** Opening Entries provided block **

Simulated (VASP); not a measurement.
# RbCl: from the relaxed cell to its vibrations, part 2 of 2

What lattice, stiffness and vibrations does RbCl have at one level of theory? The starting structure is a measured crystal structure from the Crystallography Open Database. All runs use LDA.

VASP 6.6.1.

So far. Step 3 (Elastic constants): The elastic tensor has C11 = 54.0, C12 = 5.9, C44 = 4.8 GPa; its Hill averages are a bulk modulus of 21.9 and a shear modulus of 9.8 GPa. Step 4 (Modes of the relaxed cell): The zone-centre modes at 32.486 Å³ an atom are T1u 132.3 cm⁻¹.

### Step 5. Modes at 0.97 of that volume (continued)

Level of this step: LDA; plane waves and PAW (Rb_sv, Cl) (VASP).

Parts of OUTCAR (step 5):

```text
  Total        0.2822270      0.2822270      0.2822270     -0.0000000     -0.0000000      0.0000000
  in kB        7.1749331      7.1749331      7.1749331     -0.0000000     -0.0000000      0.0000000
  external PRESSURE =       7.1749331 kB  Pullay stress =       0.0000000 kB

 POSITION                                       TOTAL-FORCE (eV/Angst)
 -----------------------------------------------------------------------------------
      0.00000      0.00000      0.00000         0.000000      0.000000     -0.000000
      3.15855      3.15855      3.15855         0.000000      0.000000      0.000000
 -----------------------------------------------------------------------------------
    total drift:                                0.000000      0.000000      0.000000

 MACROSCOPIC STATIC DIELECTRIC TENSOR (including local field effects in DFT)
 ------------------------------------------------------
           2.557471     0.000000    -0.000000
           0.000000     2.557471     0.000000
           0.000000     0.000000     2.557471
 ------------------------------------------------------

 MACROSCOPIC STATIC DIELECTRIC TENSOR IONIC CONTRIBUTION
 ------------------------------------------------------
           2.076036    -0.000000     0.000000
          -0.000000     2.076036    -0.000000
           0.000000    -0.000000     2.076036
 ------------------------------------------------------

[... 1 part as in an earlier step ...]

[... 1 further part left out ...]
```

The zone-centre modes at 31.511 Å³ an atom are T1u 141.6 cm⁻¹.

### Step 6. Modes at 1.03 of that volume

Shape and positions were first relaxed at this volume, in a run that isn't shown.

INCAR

** Closing Entries provided block **

▶ [Work task]: Where the listing above reaches the line that contains "# RbCl: from", start retyping, and finish with the line that contains "VASP 6.6.1."; reproduce those lines exactly and no others.

▶ [Exercise solution]:
# RbCl: from the relaxed cell to its vibrations, part 2 of 2

What lattice, stiffness and vibrations does RbCl have at one level of theory? The starting structure is a measured crystal structure from the Crystallography Open Database. All runs use LDA.

VASP 6.6.1.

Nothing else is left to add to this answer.